Requirement:
Among the records below, find the line that has "The others give: PBEsol"; from there, give the lines again exactly, and stop after the line that has "Unless a cell".

+++ Data listing +++
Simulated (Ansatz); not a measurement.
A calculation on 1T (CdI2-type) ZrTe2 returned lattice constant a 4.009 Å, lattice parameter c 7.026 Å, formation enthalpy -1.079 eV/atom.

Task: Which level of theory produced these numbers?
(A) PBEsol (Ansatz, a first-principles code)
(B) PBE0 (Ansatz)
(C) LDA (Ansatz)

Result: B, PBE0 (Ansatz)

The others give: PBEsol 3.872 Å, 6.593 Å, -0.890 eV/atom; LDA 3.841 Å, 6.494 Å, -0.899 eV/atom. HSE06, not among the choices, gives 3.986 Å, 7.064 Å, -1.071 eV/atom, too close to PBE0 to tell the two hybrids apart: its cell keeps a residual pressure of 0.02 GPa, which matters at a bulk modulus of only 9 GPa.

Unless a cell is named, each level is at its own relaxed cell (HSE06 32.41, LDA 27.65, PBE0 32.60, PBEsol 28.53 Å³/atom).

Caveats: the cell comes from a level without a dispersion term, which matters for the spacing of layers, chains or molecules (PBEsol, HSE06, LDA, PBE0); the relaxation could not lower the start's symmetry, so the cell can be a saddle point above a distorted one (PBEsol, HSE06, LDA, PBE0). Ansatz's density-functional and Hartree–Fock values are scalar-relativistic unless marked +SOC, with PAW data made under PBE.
+++

Task solution:
The others give: PBEsol 3.872 Å, 6.593 Å, -0.890 eV/atom; LDA 3.841 Å, 6.494 Å, -0.899 eV/atom. HSE06, not among the choices, gives 3.986 Å, 7.064 Å, -1.071 eV/atom, too close to PBE0 to tell the two hybrids apart: its cell keeps a residual pressure of 0.02 GPa, which matters at a bulk modulus of only 9 GPa.

Unless a cell is named, each level is at its own relaxed cell (HSE06 32.41, LDA 27.65, PBE0 32.60, PBEsol 28.53 Å³/atom).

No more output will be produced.